[WORK ITEM]
The complete listing, repeated precisely, must form the answer.

[DATA]
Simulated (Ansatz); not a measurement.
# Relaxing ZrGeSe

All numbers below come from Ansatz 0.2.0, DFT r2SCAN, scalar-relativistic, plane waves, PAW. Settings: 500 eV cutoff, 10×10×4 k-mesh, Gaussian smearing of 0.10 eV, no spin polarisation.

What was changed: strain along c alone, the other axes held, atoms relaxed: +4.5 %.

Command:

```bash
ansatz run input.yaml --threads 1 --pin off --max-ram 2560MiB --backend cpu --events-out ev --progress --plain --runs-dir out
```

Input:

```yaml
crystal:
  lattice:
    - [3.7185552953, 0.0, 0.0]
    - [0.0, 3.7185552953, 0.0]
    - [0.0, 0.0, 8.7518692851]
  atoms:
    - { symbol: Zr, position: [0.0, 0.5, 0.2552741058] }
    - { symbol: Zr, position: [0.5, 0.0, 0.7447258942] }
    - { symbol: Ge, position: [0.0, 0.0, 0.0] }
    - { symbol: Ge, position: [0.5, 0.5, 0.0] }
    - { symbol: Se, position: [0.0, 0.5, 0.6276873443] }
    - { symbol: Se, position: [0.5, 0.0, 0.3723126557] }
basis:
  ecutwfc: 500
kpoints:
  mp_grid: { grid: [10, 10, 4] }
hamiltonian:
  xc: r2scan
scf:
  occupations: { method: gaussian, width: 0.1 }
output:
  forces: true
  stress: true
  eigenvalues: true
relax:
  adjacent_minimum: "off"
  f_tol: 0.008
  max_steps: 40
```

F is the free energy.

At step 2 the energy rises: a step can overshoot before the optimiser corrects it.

[WRITTEN REPLY]
Simulated (Ansatz); not a measurement.
# Relaxing ZrGeSe

All numbers below come from Ansatz 0.2.0, DFT r2SCAN, scalar-relativistic, plane waves, PAW. Settings: 500 eV cutoff, 10×10×4 k-mesh, Gaussian smearing of 0.10 eV, no spin polarisation.

What was changed: strain along c alone, the other axes held, atoms relaxed: +4.5 %.

Command:

```bash
ansatz run input.yaml --threads 1 --pin off --max-ram 2560MiB --backend cpu --events-out ev --progress --plain --runs-dir out
```

Input:

```yaml
crystal:
  lattice:
    - [3.7185552953, 0.0, 0.0]
    - [0.0, 3.7185552953, 0.0]
    - [0.0, 0.0, 8.7518692851]
  atoms:
    - { symbol: Zr, position: [0.0, 0.5, 0.2552741058] }
    - { symbol: Zr, position: [0.5, 0.0, 0.7447258942] }
    - { symbol: Ge, position: [0.0, 0.0, 0.0] }
    - { symbol: Ge, position: [0.5, 0.5, 0.0] }
    - { symbol: Se, position: [0.0, 0.5, 0.6276873443] }
    - { symbol: Se, position: [0.5, 0.0, 0.3723126557] }
basis:
  ecutwfc: 500
kpoints:
  mp_grid: { grid: [10, 10, 4] }
hamiltonian:
  xc: r2scan
scf:
  occupations: { method: gaussian, width: 0.1 }
output:
  forces: true
  stress: true
  eigenvalues: true
relax:
  adjacent_minimum: "off"
  f_tol: 0.008
  max_steps: 40
```

F is the free energy.

At step 2 the energy rises: a step can overshoot before the optimiser corrects it.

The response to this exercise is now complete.